Action item
Could you restate word for word every line of the records below, from the first one to the one holding "(θ (°), log₁₀"?

Extracted data
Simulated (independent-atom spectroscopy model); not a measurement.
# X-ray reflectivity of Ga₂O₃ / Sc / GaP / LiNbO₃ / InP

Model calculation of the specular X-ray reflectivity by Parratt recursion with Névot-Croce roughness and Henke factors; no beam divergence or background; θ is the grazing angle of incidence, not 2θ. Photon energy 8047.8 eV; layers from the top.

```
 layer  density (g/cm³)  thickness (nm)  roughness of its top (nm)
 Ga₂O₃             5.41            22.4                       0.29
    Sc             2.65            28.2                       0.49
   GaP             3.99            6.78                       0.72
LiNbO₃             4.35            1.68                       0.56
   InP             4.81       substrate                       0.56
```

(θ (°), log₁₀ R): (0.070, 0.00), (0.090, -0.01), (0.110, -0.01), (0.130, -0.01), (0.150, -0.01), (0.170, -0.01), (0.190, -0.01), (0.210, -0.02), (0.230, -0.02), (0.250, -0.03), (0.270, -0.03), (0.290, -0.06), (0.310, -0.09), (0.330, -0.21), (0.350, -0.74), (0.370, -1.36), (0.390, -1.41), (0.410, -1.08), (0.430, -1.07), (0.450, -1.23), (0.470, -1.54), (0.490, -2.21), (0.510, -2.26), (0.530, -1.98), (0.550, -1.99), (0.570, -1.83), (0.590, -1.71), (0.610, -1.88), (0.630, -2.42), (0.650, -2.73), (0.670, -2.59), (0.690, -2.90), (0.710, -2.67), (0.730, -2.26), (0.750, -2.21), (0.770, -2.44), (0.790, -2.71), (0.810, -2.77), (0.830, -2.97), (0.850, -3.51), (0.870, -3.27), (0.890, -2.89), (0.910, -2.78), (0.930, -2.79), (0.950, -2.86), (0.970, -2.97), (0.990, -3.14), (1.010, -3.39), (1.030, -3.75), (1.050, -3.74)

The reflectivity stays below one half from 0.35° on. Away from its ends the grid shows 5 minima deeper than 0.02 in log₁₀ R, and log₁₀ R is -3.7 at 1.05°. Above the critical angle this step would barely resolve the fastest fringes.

Solution
Simulated (independent-atom spectroscopy model); not a measurement.
# X-ray reflectivity of Ga₂O₃ / Sc / GaP / LiNbO₃ / InP

Model calculation of the specular X-ray reflectivity by Parratt recursion with Névot-Croce roughness and Henke factors; no beam divergence or background; θ is the grazing angle of incidence, not 2θ. Photon energy 8047.8 eV; layers from the top.

```
 layer  density (g/cm³)  thickness (nm)  roughness of its top (nm)
 Ga₂O₃             5.41            22.4                       0.29
    Sc             2.65            28.2                       0.49
   GaP             3.99            6.78                       0.72
LiNbO₃             4.35            1.68                       0.56
   InP             4.81       substrate                       0.56
```

(θ (°), log₁₀ R): (0.070, 0.00), (0.090, -0.01), (0.110, -0.01), (0.130, -0.01), (0.150, -0.01), (0.170, -0.01), (0.190, -0.01), (0.210, -0.02), (0.230, -0.02), (0.250, -0.03), (0.270, -0.03), (0.290, -0.06), (0.310, -0.09), (0.330, -0.21), (0.350, -0.74), (0.370, -1.36), (0.390, -1.41), (0.410, -1.08), (0.430, -1.07), (0.450, -1.23), (0.470, -1.54), (0.490, -2.21), (0.510, -2.26), (0.530, -1.98), (0.550, -1.99), (0.570, -1.83), (0.590, -1.71), (0.610, -1.88), (0.630, -2.42), (0.650, -2.73), (0.670, -2.59), (0.690, -2.90), (0.710, -2.67), (0.730, -2.26), (0.750, -2.21), (0.770, -2.44), (0.790, -2.71), (0.810, -2.77), (0.830, -2.97), (0.850, -3.51), (0.870, -3.27), (0.890, -2.89), (0.910, -2.78), (0.930, -2.79), (0.950, -2.86), (0.970, -2.97), (0.990, -3.14), (1.010, -3.39), (1.030, -3.75), (1.050, -3.74)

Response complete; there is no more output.